* **Work request**: This exercise asks for the entries below to be printed exactly.

* **Record extracts**:

BEGIN

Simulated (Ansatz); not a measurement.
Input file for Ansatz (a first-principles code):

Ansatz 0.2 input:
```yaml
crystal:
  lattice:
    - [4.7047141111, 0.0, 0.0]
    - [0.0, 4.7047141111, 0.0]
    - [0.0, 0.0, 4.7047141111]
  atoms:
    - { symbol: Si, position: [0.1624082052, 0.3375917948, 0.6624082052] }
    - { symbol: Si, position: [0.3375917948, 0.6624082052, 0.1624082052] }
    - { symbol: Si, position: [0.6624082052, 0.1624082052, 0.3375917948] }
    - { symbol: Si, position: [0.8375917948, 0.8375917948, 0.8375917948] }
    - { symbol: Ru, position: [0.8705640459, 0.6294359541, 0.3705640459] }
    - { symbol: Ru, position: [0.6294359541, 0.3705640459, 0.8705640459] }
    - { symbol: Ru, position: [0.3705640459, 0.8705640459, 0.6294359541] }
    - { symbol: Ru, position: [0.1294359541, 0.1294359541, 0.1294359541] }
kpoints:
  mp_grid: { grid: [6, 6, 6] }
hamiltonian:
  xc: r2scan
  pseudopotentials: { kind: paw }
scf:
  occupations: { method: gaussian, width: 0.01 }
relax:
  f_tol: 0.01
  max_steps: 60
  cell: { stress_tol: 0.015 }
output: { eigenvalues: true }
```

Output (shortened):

END

* **Written solution**:
Simulated (Ansatz); not a measurement.
Input file for Ansatz (a first-principles code):

Ansatz 0.2 input:
```yaml
crystal:
  lattice:
    - [4.7047141111, 0.0, 0.0]
    - [0.0, 4.7047141111, 0.0]
    - [0.0, 0.0, 4.7047141111]
  atoms:
    - { symbol: Si, position: [0.1624082052, 0.3375917948, 0.6624082052] }
    - { symbol: Si, position: [0.3375917948, 0.6624082052, 0.1624082052] }
    - { symbol: Si, position: [0.6624082052, 0.1624082052, 0.3375917948] }
    - { symbol: Si, position: [0.8375917948, 0.8375917948, 0.8375917948] }
    - { symbol: Ru, position: [0.8705640459, 0.6294359541, 0.3705640459] }
    - { symbol: Ru, position: [0.6294359541, 0.3705640459, 0.8705640459] }
    - { symbol: Ru, position: [0.3705640459, 0.8705640459, 0.6294359541] }
    - { symbol: Ru, position: [0.1294359541, 0.1294359541, 0.1294359541] }
kpoints:
  mp_grid: { grid: [6, 6, 6] }
hamiltonian:
  xc: r2scan
  pseudopotentials: { kind: paw }
scf:
  occupations: { method: gaussian, width: 0.01 }
relax:
  f_tol: 0.01
  max_steps: 60
  cell: { stress_tol: 0.015 }
output: { eigenvalues: true }
```

Output (shortened):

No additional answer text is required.